◆ **Brief**: Starting at the first line of the listing below and ending at the line with "width 0.05 eV", copy each line exactly.

◆ **Available data**:
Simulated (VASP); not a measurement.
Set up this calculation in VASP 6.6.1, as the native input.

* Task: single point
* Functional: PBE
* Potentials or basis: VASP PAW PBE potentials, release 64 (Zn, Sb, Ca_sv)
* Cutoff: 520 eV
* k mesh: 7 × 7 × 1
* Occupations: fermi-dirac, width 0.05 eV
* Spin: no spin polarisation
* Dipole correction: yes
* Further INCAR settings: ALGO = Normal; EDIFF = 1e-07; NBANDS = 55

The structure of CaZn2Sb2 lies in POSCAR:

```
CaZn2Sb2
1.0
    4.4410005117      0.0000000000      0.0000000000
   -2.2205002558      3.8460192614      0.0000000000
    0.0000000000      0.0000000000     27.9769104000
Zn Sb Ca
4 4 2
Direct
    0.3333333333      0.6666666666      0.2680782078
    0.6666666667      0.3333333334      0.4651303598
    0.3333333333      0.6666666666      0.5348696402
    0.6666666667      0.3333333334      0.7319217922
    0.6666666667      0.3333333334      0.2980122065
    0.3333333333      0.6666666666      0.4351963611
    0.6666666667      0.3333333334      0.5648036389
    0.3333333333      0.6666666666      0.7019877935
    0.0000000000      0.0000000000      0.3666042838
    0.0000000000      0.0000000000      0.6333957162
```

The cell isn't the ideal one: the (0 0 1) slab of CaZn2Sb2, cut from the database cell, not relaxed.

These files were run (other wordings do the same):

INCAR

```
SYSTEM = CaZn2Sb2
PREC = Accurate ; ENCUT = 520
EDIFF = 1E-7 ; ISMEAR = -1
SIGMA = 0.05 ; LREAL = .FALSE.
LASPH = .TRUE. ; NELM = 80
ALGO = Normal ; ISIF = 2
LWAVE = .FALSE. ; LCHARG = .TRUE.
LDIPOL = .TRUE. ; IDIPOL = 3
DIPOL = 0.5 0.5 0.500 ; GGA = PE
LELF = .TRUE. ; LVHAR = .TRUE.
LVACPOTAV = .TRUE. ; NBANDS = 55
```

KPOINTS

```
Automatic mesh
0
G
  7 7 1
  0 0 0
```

◆ **Response box**:
Simulated (VASP); not a measurement.
Set up this calculation in VASP 6.6.1, as the native input.

* Task: single point
* Functional: PBE
* Potentials or basis: VASP PAW PBE potentials, release 64 (Zn, Sb, Ca_sv)
* Cutoff: 520 eV
* k mesh: 7 × 7 × 1
* Occupations: fermi-dirac, width 0.05 eV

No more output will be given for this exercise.